| WORK REQUEST |
The records below need to be printed in full. Keep each one exact.

[DATASET RECORDS — start]
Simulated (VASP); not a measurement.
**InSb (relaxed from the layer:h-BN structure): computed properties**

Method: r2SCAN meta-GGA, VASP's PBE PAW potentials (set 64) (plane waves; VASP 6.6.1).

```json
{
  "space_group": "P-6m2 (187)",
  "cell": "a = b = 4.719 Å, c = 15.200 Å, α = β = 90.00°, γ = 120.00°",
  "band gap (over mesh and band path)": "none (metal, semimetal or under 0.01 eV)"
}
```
[DATASET RECORDS — finish]

| WRITTEN SOLUTION |
Simulated (VASP); not a measurement.
**InSb (relaxed from the layer:h-BN structure): computed properties**

Method: r2SCAN meta-GGA, VASP's PBE PAW potentials (set 64) (plane waves; VASP 6.6.1).

```json
{
  "space_group": "P-6m2 (187)",
  "cell": "a = b = 4.719 Å, c = 15.200 Å, α = β = 90.00°, γ = 120.00°",
  "band gap (over mesh and band path)": "none (metal, semimetal or under 0.01 eV)"
}
```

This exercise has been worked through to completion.